INFORMATION SUPPLIED below:

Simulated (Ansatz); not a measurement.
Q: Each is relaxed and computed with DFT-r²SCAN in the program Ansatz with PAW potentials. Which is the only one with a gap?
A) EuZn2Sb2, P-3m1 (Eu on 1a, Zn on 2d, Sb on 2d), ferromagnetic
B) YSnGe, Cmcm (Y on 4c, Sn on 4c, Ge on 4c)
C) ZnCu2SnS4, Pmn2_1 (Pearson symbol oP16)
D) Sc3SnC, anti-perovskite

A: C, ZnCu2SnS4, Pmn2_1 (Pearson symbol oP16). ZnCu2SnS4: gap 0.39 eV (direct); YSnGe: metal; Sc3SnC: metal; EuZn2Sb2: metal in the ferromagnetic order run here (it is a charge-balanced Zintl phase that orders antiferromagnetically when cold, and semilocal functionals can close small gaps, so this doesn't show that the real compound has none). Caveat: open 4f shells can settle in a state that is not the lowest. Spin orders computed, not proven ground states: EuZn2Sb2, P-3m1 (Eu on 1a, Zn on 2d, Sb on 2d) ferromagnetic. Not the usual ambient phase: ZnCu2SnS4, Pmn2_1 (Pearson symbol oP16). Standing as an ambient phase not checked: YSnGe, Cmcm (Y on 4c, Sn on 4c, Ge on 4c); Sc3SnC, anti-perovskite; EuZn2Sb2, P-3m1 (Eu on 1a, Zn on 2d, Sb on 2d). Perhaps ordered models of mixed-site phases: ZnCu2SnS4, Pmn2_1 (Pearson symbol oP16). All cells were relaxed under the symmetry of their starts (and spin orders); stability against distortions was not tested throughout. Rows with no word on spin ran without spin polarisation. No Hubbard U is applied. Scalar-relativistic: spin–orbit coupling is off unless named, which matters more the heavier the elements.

End of INFORMATION SUPPLIED.

# [BRIEF]
Output only the lines from the top of the entries through the one holding "D) Sc3SnC, anti-perovskite", copied exactly.

# [RESPONSE BOX]
Simulated (Ansatz); not a measurement.
Q: Each is relaxed and computed with DFT-r²SCAN in the program Ansatz with PAW potentials. Which is the only one with a gap?
A) EuZn2Sb2, P-3m1 (Eu on 1a, Zn on 2d, Sb on 2d), ferromagnetic
B) YSnGe, Cmcm (Y on 4c, Sn on 4c, Ge on 4c)
C) ZnCu2SnS4, Pmn2_1 (Pearson symbol oP16)
D) Sc3SnC, anti-perovskite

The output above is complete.